• [DATA FOR REVIEW]
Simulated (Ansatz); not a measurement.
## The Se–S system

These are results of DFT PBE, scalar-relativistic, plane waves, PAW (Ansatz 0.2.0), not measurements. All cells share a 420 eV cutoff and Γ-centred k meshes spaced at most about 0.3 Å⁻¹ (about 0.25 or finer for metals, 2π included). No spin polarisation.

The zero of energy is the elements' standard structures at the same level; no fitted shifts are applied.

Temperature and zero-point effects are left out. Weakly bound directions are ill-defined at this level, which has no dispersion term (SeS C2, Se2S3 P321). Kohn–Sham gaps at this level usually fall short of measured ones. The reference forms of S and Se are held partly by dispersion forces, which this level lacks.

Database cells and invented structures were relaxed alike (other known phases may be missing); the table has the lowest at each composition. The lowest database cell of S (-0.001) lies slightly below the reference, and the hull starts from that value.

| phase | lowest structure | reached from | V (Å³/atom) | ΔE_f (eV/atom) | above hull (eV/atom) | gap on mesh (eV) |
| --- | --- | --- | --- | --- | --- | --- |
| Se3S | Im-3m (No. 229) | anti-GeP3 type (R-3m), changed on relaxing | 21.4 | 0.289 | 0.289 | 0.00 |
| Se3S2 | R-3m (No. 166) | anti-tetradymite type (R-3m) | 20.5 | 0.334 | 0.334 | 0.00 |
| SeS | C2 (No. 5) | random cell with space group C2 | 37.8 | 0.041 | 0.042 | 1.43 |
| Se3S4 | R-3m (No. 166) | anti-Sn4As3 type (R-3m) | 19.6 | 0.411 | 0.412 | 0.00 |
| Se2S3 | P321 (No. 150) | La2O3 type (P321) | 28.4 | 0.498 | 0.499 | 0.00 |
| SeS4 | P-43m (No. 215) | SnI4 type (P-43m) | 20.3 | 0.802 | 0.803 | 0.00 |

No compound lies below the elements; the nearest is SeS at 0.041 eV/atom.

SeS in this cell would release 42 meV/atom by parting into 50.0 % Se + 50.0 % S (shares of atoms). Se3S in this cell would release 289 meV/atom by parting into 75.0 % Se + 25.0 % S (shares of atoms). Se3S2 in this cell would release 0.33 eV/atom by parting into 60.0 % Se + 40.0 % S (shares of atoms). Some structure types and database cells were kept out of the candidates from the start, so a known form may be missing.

• [ASSIGNED TASK]
Set down, exactly as they stand above, the lines starting with the line with "Temperature and zero-point" and going on through the line with "0.334 | 0.00 |", and no others.

• [TASK RESPONSE]
Temperature and zero-point effects are left out. Weakly bound directions are ill-defined at this level, which has no dispersion term (SeS C2, Se2S3 P321). Kohn–Sham gaps at this level usually fall short of measured ones. The reference forms of S and Se are held partly by dispersion forces, which this level lacks.

Database cells and invented structures were relaxed alike (other known phases may be missing); the table has the lowest at each composition. The lowest database cell of S (-0.001) lies slightly below the reference, and the hull starts from that value.

| phase | lowest structure | reached from | V (Å³/atom) | ΔE_f (eV/atom) | above hull (eV/atom) | gap on mesh (eV) |
| --- | --- | --- | --- | --- | --- | --- |
| Se3S | Im-3m (No. 229) | anti-GeP3 type (R-3m), changed on relaxing | 21.4 | 0.289 | 0.289 | 0.00 |
| Se3S2 | R-3m (No. 166) | anti-tetradymite type (R-3m) | 20.5 | 0.334 | 0.334 | 0.00 |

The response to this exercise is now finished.